(Information provided begins)

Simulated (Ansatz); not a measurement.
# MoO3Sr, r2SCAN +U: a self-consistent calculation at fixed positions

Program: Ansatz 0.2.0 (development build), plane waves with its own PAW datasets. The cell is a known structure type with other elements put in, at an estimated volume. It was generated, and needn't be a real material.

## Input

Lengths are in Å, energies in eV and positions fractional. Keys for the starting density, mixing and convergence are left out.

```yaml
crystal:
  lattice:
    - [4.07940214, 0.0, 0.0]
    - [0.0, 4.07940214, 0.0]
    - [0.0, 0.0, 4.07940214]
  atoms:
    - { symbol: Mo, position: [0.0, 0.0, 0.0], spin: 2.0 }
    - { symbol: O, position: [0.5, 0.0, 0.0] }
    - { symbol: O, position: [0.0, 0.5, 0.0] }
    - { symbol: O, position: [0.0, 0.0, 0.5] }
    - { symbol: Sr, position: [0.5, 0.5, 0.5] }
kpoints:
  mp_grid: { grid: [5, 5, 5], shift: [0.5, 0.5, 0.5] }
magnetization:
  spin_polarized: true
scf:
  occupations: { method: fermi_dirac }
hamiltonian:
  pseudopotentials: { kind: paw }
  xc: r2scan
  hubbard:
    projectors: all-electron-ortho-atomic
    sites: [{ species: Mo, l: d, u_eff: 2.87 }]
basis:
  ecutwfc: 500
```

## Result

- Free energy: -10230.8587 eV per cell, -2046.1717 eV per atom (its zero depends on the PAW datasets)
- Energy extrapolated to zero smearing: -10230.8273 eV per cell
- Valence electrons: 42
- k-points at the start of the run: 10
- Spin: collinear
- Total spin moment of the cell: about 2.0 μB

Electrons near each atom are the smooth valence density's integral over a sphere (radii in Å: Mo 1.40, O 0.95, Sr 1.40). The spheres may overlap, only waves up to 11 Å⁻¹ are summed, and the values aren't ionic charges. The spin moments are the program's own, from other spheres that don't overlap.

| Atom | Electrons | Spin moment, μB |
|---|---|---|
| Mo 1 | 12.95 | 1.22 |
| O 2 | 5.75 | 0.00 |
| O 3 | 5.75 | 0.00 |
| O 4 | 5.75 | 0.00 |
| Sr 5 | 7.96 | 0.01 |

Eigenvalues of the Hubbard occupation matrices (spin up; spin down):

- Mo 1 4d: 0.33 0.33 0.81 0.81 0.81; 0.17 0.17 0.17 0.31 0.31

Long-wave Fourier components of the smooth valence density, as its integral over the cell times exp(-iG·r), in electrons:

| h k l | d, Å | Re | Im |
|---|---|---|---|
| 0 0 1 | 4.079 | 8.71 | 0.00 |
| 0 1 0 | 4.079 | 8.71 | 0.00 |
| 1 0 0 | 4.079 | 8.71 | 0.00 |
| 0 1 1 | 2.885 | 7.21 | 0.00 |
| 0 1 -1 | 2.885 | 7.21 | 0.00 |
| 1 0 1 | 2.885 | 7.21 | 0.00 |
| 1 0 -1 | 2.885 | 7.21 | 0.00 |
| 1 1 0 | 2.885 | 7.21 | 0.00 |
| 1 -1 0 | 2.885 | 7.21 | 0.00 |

(Information provided ends)

§ **Requirement**:
From the first line of the data through the line with "- Mo 1 4d: 0.33", quote each line exactly and add nothing else.

§ **Exercise output**:
Simulated (Ansatz); not a measurement.
# MoO3Sr, r2SCAN +U: a self-consistent calculation at fixed positions

Program: Ansatz 0.2.0 (development build), plane waves with its own PAW datasets. The cell is a known structure type with other elements put in, at an estimated volume. It was generated, and needn't be a real material.

## Input

Lengths are in Å, energies in eV and positions fractional. Keys for the starting density, mixing and convergence are left out.

```yaml
crystal:
  lattice:
    - [4.07940214, 0.0, 0.0]
    - [0.0, 4.07940214, 0.0]
    - [0.0, 0.0, 4.07940214]
  atoms:
    - { symbol: Mo, position: [0.0, 0.0, 0.0], spin: 2.0 }
    - { symbol: O, position: [0.5, 0.0, 0.0] }
    - { symbol: O, position: [0.0, 0.5, 0.0] }
    - { symbol: O, position: [0.0, 0.0, 0.5] }
    - { symbol: Sr, position: [0.5, 0.5, 0.5] }
kpoints:
  mp_grid: { grid: [5, 5, 5], shift: [0.5, 0.5, 0.5] }
magnetization:
  spin_polarized: true
scf:
  occupations: { method: fermi_dirac }
hamiltonian:
  pseudopotentials: { kind: paw }
  xc: r2scan
  hubbard:
    projectors: all-electron-ortho-atomic
    sites: [{ species: Mo, l: d, u_eff: 2.87 }]
basis:
  ecutwfc: 500
```

## Result

- Free energy: -10230.8587 eV per cell, -2046.1717 eV per atom (its zero depends on the PAW datasets)
- Energy extrapolated to zero smearing: -10230.8273 eV per cell
- Valence electrons: 42
- k-points at the start of the run: 10
- Spin: collinear
- Total spin moment of the cell: about 2.0 μB

Electrons near each atom are the smooth valence density's integral over a sphere (radii in Å: Mo 1.40, O 0.95, Sr 1.40). The spheres may overlap, only waves up to 11 Å⁻¹ are summed, and the values aren't ionic charges. The spin moments are the program's own, from other spheres that don't overlap.

| Atom | Electrons | Spin moment, μB |
|---|---|---|
| Mo 1 | 12.95 | 1.22 |
| O 2 | 5.75 | 0.00 |
| O 3 | 5.75 | 0.00 |
| O 4 | 5.75 | 0.00 |
| Sr 5 | 7.96 | 0.01 |

Eigenvalues of the Hubbard occupation matrices (spin up; spin down):

- Mo 1 4d: 0.33 0.33 0.81 0.81 0.81; 0.17 0.17 0.17 0.31 0.31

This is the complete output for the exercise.